◆ Work request ◆
For this exercise, please reproduce the records below word for word, from the first line through the line with "How polar is".

(Extracted entries Opens)

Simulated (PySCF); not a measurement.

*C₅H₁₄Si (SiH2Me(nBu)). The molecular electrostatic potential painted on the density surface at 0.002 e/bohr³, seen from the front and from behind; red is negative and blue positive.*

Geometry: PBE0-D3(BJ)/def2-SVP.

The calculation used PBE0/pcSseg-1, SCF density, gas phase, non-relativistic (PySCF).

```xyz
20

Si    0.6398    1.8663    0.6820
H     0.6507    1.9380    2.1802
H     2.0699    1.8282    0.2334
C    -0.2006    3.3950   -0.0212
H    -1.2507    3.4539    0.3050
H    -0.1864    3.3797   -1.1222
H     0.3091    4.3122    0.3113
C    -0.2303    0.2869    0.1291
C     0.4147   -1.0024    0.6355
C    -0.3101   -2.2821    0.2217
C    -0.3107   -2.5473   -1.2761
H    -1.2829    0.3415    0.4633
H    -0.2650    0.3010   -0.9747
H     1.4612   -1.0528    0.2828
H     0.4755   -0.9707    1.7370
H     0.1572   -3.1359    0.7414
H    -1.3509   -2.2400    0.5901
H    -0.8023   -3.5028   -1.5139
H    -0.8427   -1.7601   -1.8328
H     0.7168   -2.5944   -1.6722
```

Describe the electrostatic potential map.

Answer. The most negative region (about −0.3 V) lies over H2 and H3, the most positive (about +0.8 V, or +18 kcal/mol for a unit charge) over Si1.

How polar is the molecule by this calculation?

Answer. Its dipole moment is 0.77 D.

(Extracted entries Closes)

◆ Answer box ◆
Simulated (PySCF); not a measurement.

*C₅H₁₄Si (SiH2Me(nBu)). The molecular electrostatic potential painted on the density surface at 0.002 e/bohr³, seen from the front and from behind; red is negative and blue positive.*

Geometry: PBE0-D3(BJ)/def2-SVP.

The calculation used PBE0/pcSseg-1, SCF density, gas phase, non-relativistic (PySCF).

```xyz
20

Si    0.6398    1.8663    0.6820
H     0.6507    1.9380    2.1802
H     2.0699    1.8282    0.2334
C    -0.2006    3.3950   -0.0212
H    -1.2507    3.4539    0.3050
H    -0.1864    3.3797   -1.1222
H     0.3091    4.3122    0.3113
C    -0.2303    0.2869    0.1291
C     0.4147   -1.0024    0.6355
C    -0.3101   -2.2821    0.2217
C    -0.3107   -2.5473   -1.2761
H    -1.2829    0.3415    0.4633
H    -0.2650    0.3010   -0.9747
H     1.4612   -1.0528    0.2828
H     0.4755   -0.9707    1.7370
H     0.1572   -3.1359    0.7414
H    -1.3509   -2.2400    0.5901
H    -0.8023   -3.5028   -1.5139
H    -0.8427   -1.7601   -1.8328
H     0.7168   -2.5944   -1.6722
```

Describe the electrostatic potential map.

Answer. The most negative region (about −0.3 V) lies over H2 and H3, the most positive (about +0.8 V, or +18 kcal/mol for a unit charge) over Si1.

How polar is the molecule by this calculation?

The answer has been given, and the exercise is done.